*ASSIGNMENT*. Every entry in this listing should be written out exactly.

_ _ _ _

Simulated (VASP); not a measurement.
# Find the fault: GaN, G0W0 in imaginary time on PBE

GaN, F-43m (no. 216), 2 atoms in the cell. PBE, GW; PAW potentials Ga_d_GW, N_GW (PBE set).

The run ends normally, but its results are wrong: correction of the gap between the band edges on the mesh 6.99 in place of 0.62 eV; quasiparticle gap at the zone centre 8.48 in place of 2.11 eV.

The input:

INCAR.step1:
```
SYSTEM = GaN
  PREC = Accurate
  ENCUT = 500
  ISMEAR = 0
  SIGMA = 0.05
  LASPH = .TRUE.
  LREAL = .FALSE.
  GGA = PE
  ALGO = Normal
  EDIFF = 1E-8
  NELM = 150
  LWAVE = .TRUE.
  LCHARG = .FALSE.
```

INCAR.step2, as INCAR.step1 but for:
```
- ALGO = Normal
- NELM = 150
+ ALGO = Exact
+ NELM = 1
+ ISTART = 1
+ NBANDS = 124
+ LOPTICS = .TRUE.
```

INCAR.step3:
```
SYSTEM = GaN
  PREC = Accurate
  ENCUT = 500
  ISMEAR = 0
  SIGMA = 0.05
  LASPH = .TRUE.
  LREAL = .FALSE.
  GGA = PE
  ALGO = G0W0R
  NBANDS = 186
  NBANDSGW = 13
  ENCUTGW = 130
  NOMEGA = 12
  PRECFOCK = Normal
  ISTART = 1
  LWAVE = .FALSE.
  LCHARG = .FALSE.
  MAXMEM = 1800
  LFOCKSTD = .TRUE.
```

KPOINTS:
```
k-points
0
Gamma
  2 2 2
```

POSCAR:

_ _ _ _

*WRITTEN SOLUTION*.
Simulated (VASP); not a measurement.
# Find the fault: GaN, G0W0 in imaginary time on PBE

GaN, F-43m (no. 216), 2 atoms in the cell. PBE, GW; PAW potentials Ga_d_GW, N_GW (PBE set).

The run ends normally, but its results are wrong: correction of the gap between the band edges on the mesh 6.99 in place of 0.62 eV; quasiparticle gap at the zone centre 8.48 in place of 2.11 eV.

The input:

INCAR.step1:
```
SYSTEM = GaN
  PREC = Accurate
  ENCUT = 500
  ISMEAR = 0
  SIGMA = 0.05
  LASPH = .TRUE.
  LREAL = .FALSE.
  GGA = PE
  ALGO = Normal
  EDIFF = 1E-8
  NELM = 150
  LWAVE = .TRUE.
  LCHARG = .FALSE.
```

INCAR.step2, as INCAR.step1 but for:
```
- ALGO = Normal
- NELM = 150
+ ALGO = Exact
+ NELM = 1
+ ISTART = 1
+ NBANDS = 124
+ LOPTICS = .TRUE.
```

INCAR.step3:
```
SYSTEM = GaN
  PREC = Accurate
  ENCUT = 500
  ISMEAR = 0
  SIGMA = 0.05
  LASPH = .TRUE.
  LREAL = .FALSE.
  GGA = PE
  ALGO = G0W0R
  NBANDS = 186
  NBANDSGW = 13
  ENCUTGW = 130
  NOMEGA = 12
  PRECFOCK = Normal
  ISTART = 1
  LWAVE = .FALSE.
  LCHARG = .FALSE.
  MAXMEM = 1800
  LFOCKSTD = .TRUE.
```

KPOINTS:
```
k-points
0
Gamma
  2 2 2
```

POSCAR:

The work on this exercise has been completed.